**EXTRACTED DATA:**
===============

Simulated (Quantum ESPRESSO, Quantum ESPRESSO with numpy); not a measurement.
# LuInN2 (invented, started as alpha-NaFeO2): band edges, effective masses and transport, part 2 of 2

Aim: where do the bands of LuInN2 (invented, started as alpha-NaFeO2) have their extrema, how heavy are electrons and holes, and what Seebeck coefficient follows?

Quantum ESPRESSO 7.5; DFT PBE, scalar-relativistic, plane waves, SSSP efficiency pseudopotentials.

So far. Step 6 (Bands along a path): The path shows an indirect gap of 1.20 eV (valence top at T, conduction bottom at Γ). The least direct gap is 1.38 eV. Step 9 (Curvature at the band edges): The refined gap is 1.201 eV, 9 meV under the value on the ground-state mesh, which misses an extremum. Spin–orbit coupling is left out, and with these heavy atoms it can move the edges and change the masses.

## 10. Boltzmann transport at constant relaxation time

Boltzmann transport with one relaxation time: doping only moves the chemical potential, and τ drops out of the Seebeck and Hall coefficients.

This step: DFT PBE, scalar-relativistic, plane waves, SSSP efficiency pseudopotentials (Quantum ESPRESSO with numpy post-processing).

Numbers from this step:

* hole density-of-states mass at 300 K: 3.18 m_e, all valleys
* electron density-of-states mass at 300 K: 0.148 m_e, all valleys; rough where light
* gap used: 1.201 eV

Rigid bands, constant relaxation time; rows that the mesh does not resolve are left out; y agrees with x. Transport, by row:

===============

Begin with the top line of the material and go as far as the line with "# LuInN2 (invented, started". Set down those lines exactly, both ends included, and nothing more.

Simulated (Quantum ESPRESSO, Quantum ESPRESSO with numpy); not a measurement.
# LuInN2 (invented, started as alpha-NaFeO2): band edges, effective masses and transport, part 2 of 2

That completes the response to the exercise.